- [SUPPLIED ENTRIES]
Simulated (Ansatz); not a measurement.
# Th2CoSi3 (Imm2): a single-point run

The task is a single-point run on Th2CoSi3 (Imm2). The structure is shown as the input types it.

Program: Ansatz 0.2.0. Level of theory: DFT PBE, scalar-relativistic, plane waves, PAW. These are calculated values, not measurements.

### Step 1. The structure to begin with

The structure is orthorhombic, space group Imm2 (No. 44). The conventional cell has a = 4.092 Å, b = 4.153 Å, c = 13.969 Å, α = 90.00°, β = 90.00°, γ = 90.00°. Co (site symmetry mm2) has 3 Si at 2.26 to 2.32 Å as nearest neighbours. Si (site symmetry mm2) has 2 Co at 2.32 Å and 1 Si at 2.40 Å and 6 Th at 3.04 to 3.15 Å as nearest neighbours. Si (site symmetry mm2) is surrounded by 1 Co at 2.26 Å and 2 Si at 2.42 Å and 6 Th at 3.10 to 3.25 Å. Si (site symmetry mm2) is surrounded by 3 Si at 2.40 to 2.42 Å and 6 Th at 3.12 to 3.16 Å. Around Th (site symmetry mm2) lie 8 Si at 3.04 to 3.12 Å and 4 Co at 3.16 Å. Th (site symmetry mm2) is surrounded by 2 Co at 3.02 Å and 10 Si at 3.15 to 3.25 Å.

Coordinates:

- [TASK ITEM]
Quote the listing word for word from its first line through the line in which "Program: Ansatz 0.2.0." appears.

- [REPLY]
Simulated (Ansatz); not a measurement.
# Th2CoSi3 (Imm2): a single-point run

The task is a single-point run on Th2CoSi3 (Imm2). The structure is shown as the input types it.

Program: Ansatz 0.2.0. Level of theory: DFT PBE, scalar-relativistic, plane waves, PAW. These are calculated values, not measurements.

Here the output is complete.